## Supplied information:
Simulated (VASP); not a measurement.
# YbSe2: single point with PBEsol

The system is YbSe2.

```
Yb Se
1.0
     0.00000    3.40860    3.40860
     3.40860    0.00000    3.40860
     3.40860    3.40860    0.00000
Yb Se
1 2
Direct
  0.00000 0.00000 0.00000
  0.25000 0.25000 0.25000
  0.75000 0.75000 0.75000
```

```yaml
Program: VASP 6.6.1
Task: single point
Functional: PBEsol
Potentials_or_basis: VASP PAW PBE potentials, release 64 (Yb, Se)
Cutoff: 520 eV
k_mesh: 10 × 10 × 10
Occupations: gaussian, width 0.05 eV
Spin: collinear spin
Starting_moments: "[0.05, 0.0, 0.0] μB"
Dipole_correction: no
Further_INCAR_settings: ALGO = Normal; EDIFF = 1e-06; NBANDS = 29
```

## Task item:
The entries above should be copied out exactly, with none left out.

## Worked solution:
Simulated (VASP); not a measurement.
# YbSe2: single point with PBEsol

The system is YbSe2.

```
Yb Se
1.0
     0.00000    3.40860    3.40860
     3.40860    0.00000    3.40860
     3.40860    3.40860    0.00000
Yb Se
1 2
Direct
  0.00000 0.00000 0.00000
  0.25000 0.25000 0.25000
  0.75000 0.75000 0.75000
```

```yaml
Program: VASP 6.6.1
Task: single point
Functional: PBEsol
Potentials_or_basis: VASP PAW PBE potentials, release 64 (Yb, Se)
Cutoff: 520 eV
k_mesh: 10 × 10 × 10
Occupations: gaussian, width 0.05 eV
Spin: collinear spin
Starting_moments: "[0.05, 0.0, 0.0] μB"
Dipole_correction: no
Further_INCAR_settings: ALGO = Normal; EDIFF = 1e-06; NBANDS = 29
```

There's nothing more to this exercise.